▸ ASSIGNED TASK: Starting at the first line of the records below, transcribe each line exactly, ending with the line that contains "Aim: compute the".

▸ STORED DATA:
----------

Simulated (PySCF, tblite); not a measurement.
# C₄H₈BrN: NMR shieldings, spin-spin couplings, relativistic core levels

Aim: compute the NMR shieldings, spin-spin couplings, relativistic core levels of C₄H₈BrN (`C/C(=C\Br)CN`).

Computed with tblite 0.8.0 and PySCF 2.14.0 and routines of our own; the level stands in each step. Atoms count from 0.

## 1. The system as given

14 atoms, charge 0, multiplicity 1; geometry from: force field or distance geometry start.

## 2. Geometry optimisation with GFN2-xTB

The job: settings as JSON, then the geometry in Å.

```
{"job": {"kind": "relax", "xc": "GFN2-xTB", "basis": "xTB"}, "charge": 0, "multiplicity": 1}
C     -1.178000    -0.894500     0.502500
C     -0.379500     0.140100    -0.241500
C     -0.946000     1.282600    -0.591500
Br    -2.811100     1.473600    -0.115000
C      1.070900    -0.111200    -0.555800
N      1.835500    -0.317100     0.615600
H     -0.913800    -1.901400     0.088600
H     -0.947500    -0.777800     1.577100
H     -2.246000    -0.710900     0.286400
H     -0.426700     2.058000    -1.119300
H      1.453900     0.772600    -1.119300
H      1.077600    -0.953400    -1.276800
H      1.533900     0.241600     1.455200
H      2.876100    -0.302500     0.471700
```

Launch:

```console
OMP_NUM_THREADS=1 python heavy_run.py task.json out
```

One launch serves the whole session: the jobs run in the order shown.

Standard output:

----------

▸ REPLY:
Simulated (PySCF, tblite); not a measurement.
# C₄H₈BrN: NMR shieldings, spin-spin couplings, relativistic core levels

Aim: compute the NMR shieldings, spin-spin couplings, relativistic core levels of C₄H₈BrN (`C/C(=C\Br)CN`).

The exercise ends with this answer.